> _REQUIREMENT_:
Reproduce all of the listing below without alteration.

> _EXCERPTED DATA_:
★ ★ ★ ★ ★

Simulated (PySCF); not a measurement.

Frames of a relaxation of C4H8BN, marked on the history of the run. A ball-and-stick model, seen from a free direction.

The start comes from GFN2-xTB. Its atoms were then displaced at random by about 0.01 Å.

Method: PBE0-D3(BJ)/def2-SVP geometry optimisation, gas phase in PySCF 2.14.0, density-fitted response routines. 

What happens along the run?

★ ★ ★ ★ ★

> _EXERCISE RESULT_:
Simulated (PySCF); not a measurement.

Frames of a relaxation of C4H8BN, marked on the history of the run. A ball-and-stick model, seen from a free direction.

The start comes from GFN2-xTB. Its atoms were then displaced at random by about 0.01 Å.

Method: PBE0-D3(BJ)/def2-SVP geometry optimisation, gas phase in PySCF 2.14.0, density-fitted response routines. 

What happens along the run?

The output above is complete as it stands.